EXTRACTED RECORDS:

---+---

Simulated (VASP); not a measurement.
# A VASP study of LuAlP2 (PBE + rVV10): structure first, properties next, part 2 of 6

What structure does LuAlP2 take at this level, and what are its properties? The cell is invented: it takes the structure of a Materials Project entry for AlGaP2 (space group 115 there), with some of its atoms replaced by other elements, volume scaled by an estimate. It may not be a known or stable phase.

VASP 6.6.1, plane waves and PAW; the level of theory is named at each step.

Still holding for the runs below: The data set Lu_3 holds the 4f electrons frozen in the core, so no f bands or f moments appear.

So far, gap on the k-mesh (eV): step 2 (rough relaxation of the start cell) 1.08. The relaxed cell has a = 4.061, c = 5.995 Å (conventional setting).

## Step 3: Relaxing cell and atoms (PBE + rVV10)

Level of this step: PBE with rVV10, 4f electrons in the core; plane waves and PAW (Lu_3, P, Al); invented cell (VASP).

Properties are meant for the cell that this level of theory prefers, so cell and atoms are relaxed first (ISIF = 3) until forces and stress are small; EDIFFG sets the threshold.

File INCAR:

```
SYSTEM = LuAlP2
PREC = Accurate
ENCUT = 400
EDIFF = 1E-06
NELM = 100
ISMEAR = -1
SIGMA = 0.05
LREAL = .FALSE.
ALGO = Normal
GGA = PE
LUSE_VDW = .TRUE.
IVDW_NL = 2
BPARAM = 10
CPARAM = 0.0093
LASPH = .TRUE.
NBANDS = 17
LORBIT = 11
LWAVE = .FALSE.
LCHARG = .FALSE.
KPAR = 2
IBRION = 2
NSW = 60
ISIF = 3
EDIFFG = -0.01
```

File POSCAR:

---+---

WORK ORDER:
Repeat the entries above exactly, from the first line through the line containing "# A VASP study".

YOUR SOLUTION:
Simulated (VASP); not a measurement.
# A VASP study of LuAlP2 (PBE + rVV10): structure first, properties next, part 2 of 6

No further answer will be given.